REQUIREMENT:
The response should be the lines of the data, starting at the first and ending at the one that contains "# Zn2CuAs2O8, r2SCAN: a", copied without change.

═══ DATA FOR ANALYSIS ═══
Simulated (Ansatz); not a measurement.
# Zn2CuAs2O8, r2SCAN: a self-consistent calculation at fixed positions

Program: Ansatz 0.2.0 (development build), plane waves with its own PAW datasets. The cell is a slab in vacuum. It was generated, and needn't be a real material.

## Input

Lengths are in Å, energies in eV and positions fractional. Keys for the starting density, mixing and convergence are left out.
═══

SOLUTION:
Simulated (Ansatz); not a measurement.
# Zn2CuAs2O8, r2SCAN: a self-consistent calculation at fixed positions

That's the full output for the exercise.